REQUIREMENT — Given the listing below, reproduce all of it exactly.

DATASET EXTRACT —
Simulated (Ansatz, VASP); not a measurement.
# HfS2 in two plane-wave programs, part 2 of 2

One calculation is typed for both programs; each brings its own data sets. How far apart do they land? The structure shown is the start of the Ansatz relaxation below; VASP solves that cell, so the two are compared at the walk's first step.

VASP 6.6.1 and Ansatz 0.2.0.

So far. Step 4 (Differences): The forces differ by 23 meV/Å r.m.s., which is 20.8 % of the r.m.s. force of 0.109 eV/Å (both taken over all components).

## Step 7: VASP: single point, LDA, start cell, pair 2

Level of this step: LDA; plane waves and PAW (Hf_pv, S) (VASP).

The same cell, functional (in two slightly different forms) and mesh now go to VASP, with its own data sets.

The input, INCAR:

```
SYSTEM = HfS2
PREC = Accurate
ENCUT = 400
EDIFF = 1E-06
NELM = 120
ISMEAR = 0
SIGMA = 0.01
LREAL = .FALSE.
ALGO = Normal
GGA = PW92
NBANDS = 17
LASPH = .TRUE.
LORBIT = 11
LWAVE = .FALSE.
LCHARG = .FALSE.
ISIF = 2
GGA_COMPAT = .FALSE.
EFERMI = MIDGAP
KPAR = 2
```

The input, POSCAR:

TASK OUTPUT —
Simulated (Ansatz, VASP); not a measurement.
# HfS2 in two plane-wave programs, part 2 of 2

One calculation is typed for both programs; each brings its own data sets. How far apart do they land? The structure shown is the start of the Ansatz relaxation below; VASP solves that cell, so the two are compared at the walk's first step.

VASP 6.6.1 and Ansatz 0.2.0.

So far. Step 4 (Differences): The forces differ by 23 meV/Å r.m.s., which is 20.8 % of the r.m.s. force of 0.109 eV/Å (both taken over all components).

## Step 7: VASP: single point, LDA, start cell, pair 2

Level of this step: LDA; plane waves and PAW (Hf_pv, S) (VASP).

The same cell, functional (in two slightly different forms) and mesh now go to VASP, with its own data sets.

The input, INCAR:

```
SYSTEM = HfS2
PREC = Accurate
ENCUT = 400
EDIFF = 1E-06
NELM = 120
ISMEAR = 0
SIGMA = 0.01
LREAL = .FALSE.
ALGO = Normal
GGA = PW92
NBANDS = 17
LASPH = .TRUE.
LORBIT = 11
LWAVE = .FALSE.
LCHARG = .FALSE.
ISIF = 2
GGA_COMPAT = .FALSE.
EFERMI = MIDGAP
KPAR = 2
```

The input, POSCAR:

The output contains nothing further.